**RECORD EXTRACTS:**
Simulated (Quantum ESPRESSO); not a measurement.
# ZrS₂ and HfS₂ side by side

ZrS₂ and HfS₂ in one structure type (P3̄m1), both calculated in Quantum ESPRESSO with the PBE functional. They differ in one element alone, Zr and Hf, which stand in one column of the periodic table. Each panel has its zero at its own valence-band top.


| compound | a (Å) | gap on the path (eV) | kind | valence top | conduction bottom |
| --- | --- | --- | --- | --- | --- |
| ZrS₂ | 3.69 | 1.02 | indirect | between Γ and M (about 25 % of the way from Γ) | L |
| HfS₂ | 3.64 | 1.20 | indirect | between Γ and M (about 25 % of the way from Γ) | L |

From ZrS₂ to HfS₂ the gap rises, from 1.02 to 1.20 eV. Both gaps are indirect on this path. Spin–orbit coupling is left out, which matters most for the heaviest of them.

**ASSIGNED TASK:** Copy every line of the material exactly, keeping all of it.

**WRITTEN ANSWER:**
Simulated (Quantum ESPRESSO); not a measurement.
# ZrS₂ and HfS₂ side by side

ZrS₂ and HfS₂ in one structure type (P3̄m1), both calculated in Quantum ESPRESSO with the PBE functional. They differ in one element alone, Zr and Hf, which stand in one column of the periodic table. Each panel has its zero at its own valence-band top.


| compound | a (Å) | gap on the path (eV) | kind | valence top | conduction bottom |
| --- | --- | --- | --- | --- | --- |
| ZrS₂ | 3.69 | 1.02 | indirect | between Γ and M (about 25 % of the way from Γ) | L |
| HfS₂ | 3.64 | 1.20 | indirect | between Γ and M (about 25 % of the way from Γ) | L |

From ZrS₂ to HfS₂ the gap rises, from 1.02 to 1.20 eV. Both gaps are indirect on this path. Spin–orbit coupling is left out, which matters most for the heaviest of them.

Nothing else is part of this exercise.